**Assigned task:** Repeat exactly the opening lines of the records, ending with the line that contains "35.5 | -9.13 |".

**Given information:**
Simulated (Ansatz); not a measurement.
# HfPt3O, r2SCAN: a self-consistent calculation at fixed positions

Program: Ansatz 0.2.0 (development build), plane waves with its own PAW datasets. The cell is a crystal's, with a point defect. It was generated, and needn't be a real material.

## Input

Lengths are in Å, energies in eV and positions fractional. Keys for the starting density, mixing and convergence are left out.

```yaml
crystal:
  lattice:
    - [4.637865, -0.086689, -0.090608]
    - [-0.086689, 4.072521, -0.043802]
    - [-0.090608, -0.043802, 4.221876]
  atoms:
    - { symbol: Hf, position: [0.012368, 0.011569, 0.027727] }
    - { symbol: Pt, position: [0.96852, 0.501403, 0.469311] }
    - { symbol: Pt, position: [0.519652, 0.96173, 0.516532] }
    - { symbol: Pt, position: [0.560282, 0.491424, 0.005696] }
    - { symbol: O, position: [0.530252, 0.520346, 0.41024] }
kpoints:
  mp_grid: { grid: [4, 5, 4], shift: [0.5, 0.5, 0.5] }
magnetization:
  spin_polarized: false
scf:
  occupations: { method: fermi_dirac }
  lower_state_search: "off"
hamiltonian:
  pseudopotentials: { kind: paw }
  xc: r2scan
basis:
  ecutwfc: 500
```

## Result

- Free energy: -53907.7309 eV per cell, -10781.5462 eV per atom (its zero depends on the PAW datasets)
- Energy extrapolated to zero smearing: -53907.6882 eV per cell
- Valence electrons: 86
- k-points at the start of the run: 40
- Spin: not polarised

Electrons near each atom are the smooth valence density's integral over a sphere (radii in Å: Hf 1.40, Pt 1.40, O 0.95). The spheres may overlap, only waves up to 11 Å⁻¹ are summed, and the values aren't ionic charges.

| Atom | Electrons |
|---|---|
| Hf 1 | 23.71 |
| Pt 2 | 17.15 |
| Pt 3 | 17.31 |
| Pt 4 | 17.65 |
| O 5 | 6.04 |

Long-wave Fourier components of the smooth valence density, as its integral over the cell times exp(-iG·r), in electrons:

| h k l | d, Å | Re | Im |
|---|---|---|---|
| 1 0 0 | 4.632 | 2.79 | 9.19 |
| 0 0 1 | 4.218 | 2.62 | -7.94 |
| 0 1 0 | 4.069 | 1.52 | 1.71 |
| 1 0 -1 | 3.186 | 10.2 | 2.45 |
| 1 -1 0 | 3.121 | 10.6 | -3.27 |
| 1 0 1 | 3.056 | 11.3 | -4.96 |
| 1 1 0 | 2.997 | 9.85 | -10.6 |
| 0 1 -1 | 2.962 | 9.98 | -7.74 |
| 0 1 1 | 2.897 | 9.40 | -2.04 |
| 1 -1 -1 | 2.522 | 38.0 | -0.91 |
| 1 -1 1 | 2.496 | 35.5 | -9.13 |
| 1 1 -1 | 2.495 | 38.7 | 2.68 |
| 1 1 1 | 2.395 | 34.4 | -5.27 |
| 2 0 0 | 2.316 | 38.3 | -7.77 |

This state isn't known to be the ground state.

**Task answer:**
Simulated (Ansatz); not a measurement.
# HfPt3O, r2SCAN: a self-consistent calculation at fixed positions

Program: Ansatz 0.2.0 (development build), plane waves with its own PAW datasets. The cell is a crystal's, with a point defect. It was generated, and needn't be a real material.

## Input

Lengths are in Å, energies in eV and positions fractional. Keys for the starting density, mixing and convergence are left out.

```yaml
crystal:
  lattice:
    - [4.637865, -0.086689, -0.090608]
    - [-0.086689, 4.072521, -0.043802]
    - [-0.090608, -0.043802, 4.221876]
  atoms:
    - { symbol: Hf, position: [0.012368, 0.011569, 0.027727] }
    - { symbol: Pt, position: [0.96852, 0.501403, 0.469311] }
    - { symbol: Pt, position: [0.519652, 0.96173, 0.516532] }
    - { symbol: Pt, position: [0.560282, 0.491424, 0.005696] }
    - { symbol: O, position: [0.530252, 0.520346, 0.41024] }
kpoints:
  mp_grid: { grid: [4, 5, 4], shift: [0.5, 0.5, 0.5] }
magnetization:
  spin_polarized: false
scf:
  occupations: { method: fermi_dirac }
  lower_state_search: "off"
hamiltonian:
  pseudopotentials: { kind: paw }
  xc: r2scan
basis:
  ecutwfc: 500
```

## Result

- Free energy: -53907.7309 eV per cell, -10781.5462 eV per atom (its zero depends on the PAW datasets)
- Energy extrapolated to zero smearing: -53907.6882 eV per cell
- Valence electrons: 86
- k-points at the start of the run: 40
- Spin: not polarised

Electrons near each atom are the smooth valence density's integral over a sphere (radii in Å: Hf 1.40, Pt 1.40, O 0.95). The spheres may overlap, only waves up to 11 Å⁻¹ are summed, and the values aren't ionic charges.

| Atom | Electrons |
|---|---|
| Hf 1 | 23.71 |
| Pt 2 | 17.15 |
| Pt 3 | 17.31 |
| Pt 4 | 17.65 |
| O 5 | 6.04 |

Long-wave Fourier components of the smooth valence density, as its integral over the cell times exp(-iG·r), in electrons:

| h k l | d, Å | Re | Im |
|---|---|---|---|
| 1 0 0 | 4.632 | 2.79 | 9.19 |
| 0 0 1 | 4.218 | 2.62 | -7.94 |
| 0 1 0 | 4.069 | 1.52 | 1.71 |
| 1 0 -1 | 3.186 | 10.2 | 2.45 |
| 1 -1 0 | 3.121 | 10.6 | -3.27 |
| 1 0 1 | 3.056 | 11.3 | -4.96 |
| 1 1 0 | 2.997 | 9.85 | -10.6 |
| 0 1 -1 | 2.962 | 9.98 | -7.74 |
| 0 1 1 | 2.897 | 9.40 | -2.04 |
| 1 -1 -1 | 2.522 | 38.0 | -0.91 |
| 1 -1 1 | 2.496 | 35.5 | -9.13 |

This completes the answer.